** Opening DATASET block **
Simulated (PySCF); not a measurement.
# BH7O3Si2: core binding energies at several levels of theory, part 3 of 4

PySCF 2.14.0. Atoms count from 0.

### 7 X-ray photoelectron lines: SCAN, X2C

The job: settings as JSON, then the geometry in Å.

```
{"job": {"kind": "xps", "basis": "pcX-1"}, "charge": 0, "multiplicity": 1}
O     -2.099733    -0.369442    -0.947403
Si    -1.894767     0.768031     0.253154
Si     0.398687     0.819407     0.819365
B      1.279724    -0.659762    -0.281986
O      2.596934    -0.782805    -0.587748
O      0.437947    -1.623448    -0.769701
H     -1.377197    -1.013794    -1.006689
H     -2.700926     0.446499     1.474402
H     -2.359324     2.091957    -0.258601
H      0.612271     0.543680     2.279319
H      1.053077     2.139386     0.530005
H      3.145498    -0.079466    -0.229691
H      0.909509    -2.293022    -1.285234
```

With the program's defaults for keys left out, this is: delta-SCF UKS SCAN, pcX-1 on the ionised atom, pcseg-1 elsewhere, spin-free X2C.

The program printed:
** Closing DATASET block **

> [WORK ORDER]: Print every entry exactly as it appears.

> [SOLUTION]:
Simulated (PySCF); not a measurement.
# BH7O3Si2: core binding energies at several levels of theory, part 3 of 4

PySCF 2.14.0. Atoms count from 0.

### 7 X-ray photoelectron lines: SCAN, X2C

The job: settings as JSON, then the geometry in Å.

```
{"job": {"kind": "xps", "basis": "pcX-1"}, "charge": 0, "multiplicity": 1}
O     -2.099733    -0.369442    -0.947403
Si    -1.894767     0.768031     0.253154
Si     0.398687     0.819407     0.819365
B      1.279724    -0.659762    -0.281986
O      2.596934    -0.782805    -0.587748
O      0.437947    -1.623448    -0.769701
H     -1.377197    -1.013794    -1.006689
H     -2.700926     0.446499     1.474402
H     -2.359324     2.091957    -0.258601
H      0.612271     0.543680     2.279319
H      1.053077     2.139386     0.530005
H      3.145498    -0.079466    -0.229691
H      0.909509    -2.293022    -1.285234
```

With the program's defaults for keys left out, this is: delta-SCF UKS SCAN, pcX-1 on the ionised atom, pcseg-1 elsewhere, spin-free X2C.

The program printed:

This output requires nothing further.